== RECORD EXCERPTS ==
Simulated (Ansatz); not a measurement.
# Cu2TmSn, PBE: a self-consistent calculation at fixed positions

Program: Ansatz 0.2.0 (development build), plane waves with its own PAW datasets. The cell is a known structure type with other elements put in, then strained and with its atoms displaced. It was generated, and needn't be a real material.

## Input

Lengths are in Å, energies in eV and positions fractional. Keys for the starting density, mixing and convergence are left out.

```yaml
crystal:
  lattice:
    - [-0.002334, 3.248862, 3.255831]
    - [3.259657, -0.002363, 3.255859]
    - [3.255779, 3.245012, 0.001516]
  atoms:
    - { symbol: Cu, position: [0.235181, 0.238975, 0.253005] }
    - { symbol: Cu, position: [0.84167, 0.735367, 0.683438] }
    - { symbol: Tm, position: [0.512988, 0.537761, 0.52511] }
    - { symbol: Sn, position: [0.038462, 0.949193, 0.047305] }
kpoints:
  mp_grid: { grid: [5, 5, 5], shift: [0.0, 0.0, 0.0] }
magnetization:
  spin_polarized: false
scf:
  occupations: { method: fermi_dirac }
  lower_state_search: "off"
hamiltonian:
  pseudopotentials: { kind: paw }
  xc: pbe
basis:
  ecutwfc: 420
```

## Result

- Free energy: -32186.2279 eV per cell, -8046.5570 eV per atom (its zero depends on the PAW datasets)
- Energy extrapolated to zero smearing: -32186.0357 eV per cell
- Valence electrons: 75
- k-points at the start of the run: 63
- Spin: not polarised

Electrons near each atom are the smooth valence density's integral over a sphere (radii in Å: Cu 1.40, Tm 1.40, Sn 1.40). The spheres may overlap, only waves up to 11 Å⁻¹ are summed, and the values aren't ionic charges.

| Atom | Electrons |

== ASSIGNMENT ==
Exactly as written, restate every record in the listing.

== ANSWER SECTION ==
Simulated (Ansatz); not a measurement.
# Cu2TmSn, PBE: a self-consistent calculation at fixed positions

Program: Ansatz 0.2.0 (development build), plane waves with its own PAW datasets. The cell is a known structure type with other elements put in, then strained and with its atoms displaced. It was generated, and needn't be a real material.

## Input

Lengths are in Å, energies in eV and positions fractional. Keys for the starting density, mixing and convergence are left out.

```yaml
crystal:
  lattice:
    - [-0.002334, 3.248862, 3.255831]
    - [3.259657, -0.002363, 3.255859]
    - [3.255779, 3.245012, 0.001516]
  atoms:
    - { symbol: Cu, position: [0.235181, 0.238975, 0.253005] }
    - { symbol: Cu, position: [0.84167, 0.735367, 0.683438] }
    - { symbol: Tm, position: [0.512988, 0.537761, 0.52511] }
    - { symbol: Sn, position: [0.038462, 0.949193, 0.047305] }
kpoints:
  mp_grid: { grid: [5, 5, 5], shift: [0.0, 0.0, 0.0] }
magnetization:
  spin_polarized: false
scf:
  occupations: { method: fermi_dirac }
  lower_state_search: "off"
hamiltonian:
  pseudopotentials: { kind: paw }
  xc: pbe
basis:
  ecutwfc: 420
```

## Result

- Free energy: -32186.2279 eV per cell, -8046.5570 eV per atom (its zero depends on the PAW datasets)
- Energy extrapolated to zero smearing: -32186.0357 eV per cell
- Valence electrons: 75
- k-points at the start of the run: 63
- Spin: not polarised

Electrons near each atom are the smooth valence density's integral over a sphere (radii in Å: Cu 1.40, Tm 1.40, Sn 1.40). The spheres may overlap, only waves up to 11 Å⁻¹ are summed, and the values aren't ionic charges.

| Atom | Electrons |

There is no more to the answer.